Assigned task |
Copy nothing from the entries below except the lines from the one containing "### 1. Starting point" through the one containing "Numbers of over", and copy those exactly.

** Given records follows **
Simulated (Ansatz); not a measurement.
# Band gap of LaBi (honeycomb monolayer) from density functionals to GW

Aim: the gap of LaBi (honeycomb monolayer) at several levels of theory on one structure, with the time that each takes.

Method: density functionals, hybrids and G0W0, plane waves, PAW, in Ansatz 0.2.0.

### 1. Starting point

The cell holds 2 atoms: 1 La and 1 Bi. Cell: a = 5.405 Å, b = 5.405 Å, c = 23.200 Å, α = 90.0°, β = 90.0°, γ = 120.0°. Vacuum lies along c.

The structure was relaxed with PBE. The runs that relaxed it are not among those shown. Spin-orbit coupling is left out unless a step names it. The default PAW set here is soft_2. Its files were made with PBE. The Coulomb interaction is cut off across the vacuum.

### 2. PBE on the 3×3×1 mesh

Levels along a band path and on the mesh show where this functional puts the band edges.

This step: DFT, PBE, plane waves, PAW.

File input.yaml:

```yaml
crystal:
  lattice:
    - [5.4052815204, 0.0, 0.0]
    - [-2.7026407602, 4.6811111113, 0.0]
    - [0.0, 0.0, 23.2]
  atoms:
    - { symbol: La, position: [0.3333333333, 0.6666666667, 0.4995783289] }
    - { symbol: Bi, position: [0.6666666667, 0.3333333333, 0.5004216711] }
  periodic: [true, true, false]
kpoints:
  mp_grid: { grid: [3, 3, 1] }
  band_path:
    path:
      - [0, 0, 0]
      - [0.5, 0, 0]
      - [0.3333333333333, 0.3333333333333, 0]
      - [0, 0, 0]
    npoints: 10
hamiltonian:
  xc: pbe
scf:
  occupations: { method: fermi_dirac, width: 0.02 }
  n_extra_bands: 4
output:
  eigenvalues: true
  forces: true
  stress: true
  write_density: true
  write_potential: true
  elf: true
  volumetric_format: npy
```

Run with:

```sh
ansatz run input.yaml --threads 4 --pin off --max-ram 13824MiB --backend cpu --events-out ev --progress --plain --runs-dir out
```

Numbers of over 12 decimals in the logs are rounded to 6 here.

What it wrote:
** End of Given records **

Response area |
### 1. Starting point

The cell holds 2 atoms: 1 La and 1 Bi. Cell: a = 5.405 Å, b = 5.405 Å, c = 23.200 Å, α = 90.0°, β = 90.0°, γ = 120.0°. Vacuum lies along c.

The structure was relaxed with PBE. The runs that relaxed it are not among those shown. Spin-orbit coupling is left out unless a step names it. The default PAW set here is soft_2. Its files were made with PBE. The Coulomb interaction is cut off across the vacuum.

### 2. PBE on the 3×3×1 mesh

Levels along a band path and on the mesh show where this functional puts the band edges.

This step: DFT, PBE, plane waves, PAW.

File input.yaml:

```yaml
crystal:
  lattice:
    - [5.4052815204, 0.0, 0.0]
    - [-2.7026407602, 4.6811111113, 0.0]
    - [0.0, 0.0, 23.2]
  atoms:
    - { symbol: La, position: [0.3333333333, 0.6666666667, 0.4995783289] }
    - { symbol: Bi, position: [0.6666666667, 0.3333333333, 0.5004216711] }
  periodic: [true, true, false]
kpoints:
  mp_grid: { grid: [3, 3, 1] }
  band_path:
    path:
      - [0, 0, 0]
      - [0.5, 0, 0]
      - [0.3333333333333, 0.3333333333333, 0]
      - [0, 0, 0]
    npoints: 10
hamiltonian:
  xc: pbe
scf:
  occupations: { method: fermi_dirac, width: 0.02 }
  n_extra_bands: 4
output:
  eigenvalues: true
  forces: true
  stress: true
  write_density: true
  write_potential: true
  elf: true
  volumetric_format: npy
```

Run with:

```sh
ansatz run input.yaml --threads 4 --pin off --max-ram 13824MiB --backend cpu --events-out ev --progress --plain --runs-dir out
```

Numbers of over 12 decimals in the logs are rounded to 6 here.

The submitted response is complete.